■ Task item: The full listing below must be printed exactly, word for word.

- - - -

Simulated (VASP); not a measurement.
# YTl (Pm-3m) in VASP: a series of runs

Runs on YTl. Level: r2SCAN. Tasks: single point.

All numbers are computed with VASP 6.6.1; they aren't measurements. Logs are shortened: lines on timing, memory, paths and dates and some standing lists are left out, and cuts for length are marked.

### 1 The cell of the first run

- - - -

■ Exercise result:
Simulated (VASP); not a measurement.
# YTl (Pm-3m) in VASP: a series of runs

Runs on YTl. Level: r2SCAN. Tasks: single point.

All numbers are computed with VASP 6.6.1; they aren't measurements. Logs are shortened: lines on timing, memory, paths and dates and some standing lists are left out, and cuts for length are marked.

### 1 The cell of the first run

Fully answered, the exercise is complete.